> Task item
Give back the entire listing below, unaltered.

> Data to examine
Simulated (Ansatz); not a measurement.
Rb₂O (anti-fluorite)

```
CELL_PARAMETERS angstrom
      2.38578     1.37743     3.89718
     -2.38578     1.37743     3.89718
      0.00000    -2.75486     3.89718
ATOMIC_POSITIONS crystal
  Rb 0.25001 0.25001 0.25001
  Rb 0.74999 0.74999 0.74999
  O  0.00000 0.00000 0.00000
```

> Written reply
Simulated (Ansatz); not a measurement.
Rb₂O (anti-fluorite)

```
CELL_PARAMETERS angstrom
      2.38578     1.37743     3.89718
     -2.38578     1.37743     3.89718
      0.00000    -2.75486     3.89718
ATOMIC_POSITIONS crystal
  Rb 0.25001 0.25001 0.25001
  Rb 0.74999 0.74999 0.74999
  O  0.00000 0.00000 0.00000
```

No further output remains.